INFORMATION GIVEN
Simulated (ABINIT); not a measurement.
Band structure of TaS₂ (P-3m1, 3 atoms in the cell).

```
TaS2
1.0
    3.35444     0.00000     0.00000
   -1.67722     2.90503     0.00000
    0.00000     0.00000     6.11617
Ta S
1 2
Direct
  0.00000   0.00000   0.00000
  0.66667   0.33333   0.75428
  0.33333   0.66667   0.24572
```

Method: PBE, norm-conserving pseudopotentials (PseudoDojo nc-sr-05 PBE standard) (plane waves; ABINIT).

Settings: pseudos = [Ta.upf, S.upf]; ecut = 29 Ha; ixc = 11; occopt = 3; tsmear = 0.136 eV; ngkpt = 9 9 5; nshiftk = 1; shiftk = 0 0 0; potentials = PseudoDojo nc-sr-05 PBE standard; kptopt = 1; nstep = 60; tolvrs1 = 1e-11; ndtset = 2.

WORK TASK
Take the listing above and repeat exactly the lines from the one containing "Band structure of" through the one containing "Method: PBE, norm-conserving", both included.

RESPONSE AREA
Band structure of TaS₂ (P-3m1, 3 atoms in the cell).

```
TaS2
1.0
    3.35444     0.00000     0.00000
   -1.67722     2.90503     0.00000
    0.00000     0.00000     6.11617
Ta S
1 2
Direct
  0.00000   0.00000   0.00000
  0.66667   0.33333   0.75428
  0.33333   0.66667   0.24572
```

Method: PBE, norm-conserving pseudopotentials (PseudoDojo nc-sr-05 PBE standard) (plane waves; ABINIT).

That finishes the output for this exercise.